#### [Assignment]
Please reproduce exactly the lines from the start of the records through the one containing "- Dipole correction: no", and nothing more.

::::::::

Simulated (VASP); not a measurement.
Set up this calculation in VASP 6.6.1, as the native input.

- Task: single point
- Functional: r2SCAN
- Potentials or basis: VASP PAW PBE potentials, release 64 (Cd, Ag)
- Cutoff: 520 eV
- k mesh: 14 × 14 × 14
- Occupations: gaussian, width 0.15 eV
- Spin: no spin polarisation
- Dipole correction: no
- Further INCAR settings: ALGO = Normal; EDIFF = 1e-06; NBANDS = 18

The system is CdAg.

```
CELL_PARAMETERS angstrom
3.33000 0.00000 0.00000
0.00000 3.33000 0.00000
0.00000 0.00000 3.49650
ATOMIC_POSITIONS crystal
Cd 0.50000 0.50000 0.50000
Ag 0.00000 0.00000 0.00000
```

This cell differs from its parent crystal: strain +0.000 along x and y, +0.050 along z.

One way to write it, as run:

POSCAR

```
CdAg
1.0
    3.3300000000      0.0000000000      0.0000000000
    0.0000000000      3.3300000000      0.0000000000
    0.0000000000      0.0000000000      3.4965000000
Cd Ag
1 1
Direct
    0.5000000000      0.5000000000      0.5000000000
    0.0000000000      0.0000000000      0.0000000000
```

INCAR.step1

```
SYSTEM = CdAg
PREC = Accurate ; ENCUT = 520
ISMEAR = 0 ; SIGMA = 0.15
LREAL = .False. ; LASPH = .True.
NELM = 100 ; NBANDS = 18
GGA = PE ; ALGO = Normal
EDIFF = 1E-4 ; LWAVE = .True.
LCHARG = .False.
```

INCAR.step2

::::::::

#### [Written response]
Simulated (VASP); not a measurement.
Set up this calculation in VASP 6.6.1, as the native input.

- Task: single point
- Functional: r2SCAN
- Potentials or basis: VASP PAW PBE potentials, release 64 (Cd, Ag)
- Cutoff: 520 eV
- k mesh: 14 × 14 × 14
- Occupations: gaussian, width 0.15 eV
- Spin: no spin polarisation
- Dipole correction: no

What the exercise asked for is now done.